Work task →
Write out the listing exactly as it is given.

Information provided →
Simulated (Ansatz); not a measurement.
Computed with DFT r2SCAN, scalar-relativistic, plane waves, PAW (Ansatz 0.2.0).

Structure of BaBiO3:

Exercise response →
Simulated (Ansatz); not a measurement.
Computed with DFT r2SCAN, scalar-relativistic, plane waves, PAW (Ansatz 0.2.0).

Structure of BaBiO3:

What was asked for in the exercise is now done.